Work order ▸
Word for word, restate the lines of the data from the first through the one containing "# Al2Ag2Te4, r2SCAN: a", and nothing else.

++++ Dataset entries

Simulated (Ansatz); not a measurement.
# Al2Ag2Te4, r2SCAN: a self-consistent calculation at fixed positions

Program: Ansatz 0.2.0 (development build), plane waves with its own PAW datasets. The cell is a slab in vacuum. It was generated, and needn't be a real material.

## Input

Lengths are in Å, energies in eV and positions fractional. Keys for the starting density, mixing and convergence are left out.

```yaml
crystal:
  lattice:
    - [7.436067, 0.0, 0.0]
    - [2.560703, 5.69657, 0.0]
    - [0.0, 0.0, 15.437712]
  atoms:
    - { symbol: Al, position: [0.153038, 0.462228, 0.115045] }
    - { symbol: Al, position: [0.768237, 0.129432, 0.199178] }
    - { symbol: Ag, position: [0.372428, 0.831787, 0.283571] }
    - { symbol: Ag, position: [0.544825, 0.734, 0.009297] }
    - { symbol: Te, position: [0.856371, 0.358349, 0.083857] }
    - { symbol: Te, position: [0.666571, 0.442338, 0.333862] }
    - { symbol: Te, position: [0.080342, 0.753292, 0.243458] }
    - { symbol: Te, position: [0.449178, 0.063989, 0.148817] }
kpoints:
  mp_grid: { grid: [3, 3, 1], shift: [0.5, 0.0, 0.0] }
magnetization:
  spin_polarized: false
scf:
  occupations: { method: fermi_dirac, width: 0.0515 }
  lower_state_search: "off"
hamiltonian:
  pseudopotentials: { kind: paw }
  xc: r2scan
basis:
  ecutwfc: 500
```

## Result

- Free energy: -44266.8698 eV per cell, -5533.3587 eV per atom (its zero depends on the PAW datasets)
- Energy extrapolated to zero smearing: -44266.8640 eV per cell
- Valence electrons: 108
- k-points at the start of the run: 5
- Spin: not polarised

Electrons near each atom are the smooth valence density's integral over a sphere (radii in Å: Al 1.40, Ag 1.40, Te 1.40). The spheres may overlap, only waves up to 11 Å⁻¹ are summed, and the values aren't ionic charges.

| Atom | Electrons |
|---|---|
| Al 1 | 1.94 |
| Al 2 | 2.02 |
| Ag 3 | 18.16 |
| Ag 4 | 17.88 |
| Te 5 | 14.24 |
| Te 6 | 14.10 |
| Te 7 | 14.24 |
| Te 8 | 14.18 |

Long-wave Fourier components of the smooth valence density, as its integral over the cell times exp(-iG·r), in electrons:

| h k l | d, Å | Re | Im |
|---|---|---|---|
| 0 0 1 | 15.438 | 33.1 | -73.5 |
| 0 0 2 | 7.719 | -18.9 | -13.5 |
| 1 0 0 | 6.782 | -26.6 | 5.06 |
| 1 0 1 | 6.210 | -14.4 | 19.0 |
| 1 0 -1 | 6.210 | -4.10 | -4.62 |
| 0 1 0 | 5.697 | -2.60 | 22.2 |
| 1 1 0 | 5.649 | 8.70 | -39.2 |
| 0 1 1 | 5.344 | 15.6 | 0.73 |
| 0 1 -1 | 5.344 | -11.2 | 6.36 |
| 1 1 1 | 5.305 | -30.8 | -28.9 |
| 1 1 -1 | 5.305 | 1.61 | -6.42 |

++++++++

Response box ▸
Simulated (Ansatz); not a measurement.
# Al2Ag2Te4, r2SCAN: a self-consistent calculation at fixed positions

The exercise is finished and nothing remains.